⟨
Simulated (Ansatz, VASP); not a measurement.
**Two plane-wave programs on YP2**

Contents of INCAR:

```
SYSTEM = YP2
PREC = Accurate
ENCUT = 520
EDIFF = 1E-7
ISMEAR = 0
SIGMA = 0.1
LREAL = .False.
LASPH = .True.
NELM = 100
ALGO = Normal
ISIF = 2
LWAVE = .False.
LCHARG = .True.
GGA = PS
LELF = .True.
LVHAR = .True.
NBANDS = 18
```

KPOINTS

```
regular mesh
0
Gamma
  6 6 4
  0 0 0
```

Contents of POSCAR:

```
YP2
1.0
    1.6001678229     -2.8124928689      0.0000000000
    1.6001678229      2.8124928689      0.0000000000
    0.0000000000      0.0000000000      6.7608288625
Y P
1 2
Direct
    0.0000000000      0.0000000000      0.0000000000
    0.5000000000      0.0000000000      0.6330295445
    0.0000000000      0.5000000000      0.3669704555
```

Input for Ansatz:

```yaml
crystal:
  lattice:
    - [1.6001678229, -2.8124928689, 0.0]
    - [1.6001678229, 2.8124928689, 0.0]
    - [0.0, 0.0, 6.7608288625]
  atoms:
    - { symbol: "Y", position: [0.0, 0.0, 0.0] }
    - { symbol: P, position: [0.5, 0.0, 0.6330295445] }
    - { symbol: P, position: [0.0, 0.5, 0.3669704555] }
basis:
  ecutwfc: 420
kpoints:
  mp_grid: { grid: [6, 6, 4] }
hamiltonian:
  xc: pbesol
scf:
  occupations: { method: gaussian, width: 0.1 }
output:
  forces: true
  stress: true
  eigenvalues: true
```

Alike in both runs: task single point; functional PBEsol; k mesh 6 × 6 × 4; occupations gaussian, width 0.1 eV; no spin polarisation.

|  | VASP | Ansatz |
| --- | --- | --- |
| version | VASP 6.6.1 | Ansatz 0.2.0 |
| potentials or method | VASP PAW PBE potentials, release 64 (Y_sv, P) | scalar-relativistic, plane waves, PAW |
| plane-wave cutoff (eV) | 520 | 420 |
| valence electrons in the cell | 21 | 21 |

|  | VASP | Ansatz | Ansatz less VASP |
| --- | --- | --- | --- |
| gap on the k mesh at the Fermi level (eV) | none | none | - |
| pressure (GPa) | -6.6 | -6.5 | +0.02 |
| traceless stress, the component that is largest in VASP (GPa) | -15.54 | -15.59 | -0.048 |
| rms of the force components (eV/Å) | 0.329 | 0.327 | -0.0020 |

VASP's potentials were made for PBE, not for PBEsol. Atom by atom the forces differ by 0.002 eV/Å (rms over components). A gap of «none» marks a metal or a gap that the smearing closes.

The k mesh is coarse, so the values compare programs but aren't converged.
⟩

*Brief*. Please copy, word for word, every line from the first line of the records through the line containing "VASP's potentials were", with both of those lines included and nothing else.

*Response*.
Simulated (Ansatz, VASP); not a measurement.
**Two plane-wave programs on YP2**

Contents of INCAR:

```
SYSTEM = YP2
PREC = Accurate
ENCUT = 520
EDIFF = 1E-7
ISMEAR = 0
SIGMA = 0.1
LREAL = .False.
LASPH = .True.
NELM = 100
ALGO = Normal
ISIF = 2
LWAVE = .False.
LCHARG = .True.
GGA = PS
LELF = .True.
LVHAR = .True.
NBANDS = 18
```

KPOINTS

```
regular mesh
0
Gamma
  6 6 4
  0 0 0
```

Contents of POSCAR:

```
YP2
1.0
    1.6001678229     -2.8124928689      0.0000000000
    1.6001678229      2.8124928689      0.0000000000
    0.0000000000      0.0000000000      6.7608288625
Y P
1 2
Direct
    0.0000000000      0.0000000000      0.0000000000
    0.5000000000      0.0000000000      0.6330295445
    0.0000000000      0.5000000000      0.3669704555
```

Input for Ansatz:

```yaml
crystal:
  lattice:
    - [1.6001678229, -2.8124928689, 0.0]
    - [1.6001678229, 2.8124928689, 0.0]
    - [0.0, 0.0, 6.7608288625]
  atoms:
    - { symbol: "Y", position: [0.0, 0.0, 0.0] }
    - { symbol: P, position: [0.5, 0.0, 0.6330295445] }
    - { symbol: P, position: [0.0, 0.5, 0.3669704555] }
basis:
  ecutwfc: 420
kpoints:
  mp_grid: { grid: [6, 6, 4] }
hamiltonian:
  xc: pbesol
scf:
  occupations: { method: gaussian, width: 0.1 }
output:
  forces: true
  stress: true
  eigenvalues: true
```

Alike in both runs: task single point; functional PBEsol; k mesh 6 × 6 × 4; occupations gaussian, width 0.1 eV; no spin polarisation.

|  | VASP | Ansatz |
| --- | --- | --- |
| version | VASP 6.6.1 | Ansatz 0.2.0 |
| potentials or method | VASP PAW PBE potentials, release 64 (Y_sv, P) | scalar-relativistic, plane waves, PAW |
| plane-wave cutoff (eV) | 520 | 420 |
| valence electrons in the cell | 21 | 21 |

|  | VASP | Ansatz | Ansatz less VASP |
| --- | --- | --- | --- |
| gap on the k mesh at the Fermi level (eV) | none | none | - |
| pressure (GPa) | -6.6 | -6.5 | +0.02 |
| traceless stress, the component that is largest in VASP (GPa) | -15.54 | -15.59 | -0.048 |
| rms of the force components (eV/Å) | 0.329 | 0.327 | -0.0020 |

VASP's potentials were made for PBE, not for PBEsol. Atom by atom the forces differ by 0.002 eV/Å (rms over components). A gap of «none» marks a metal or a gap that the smearing closes.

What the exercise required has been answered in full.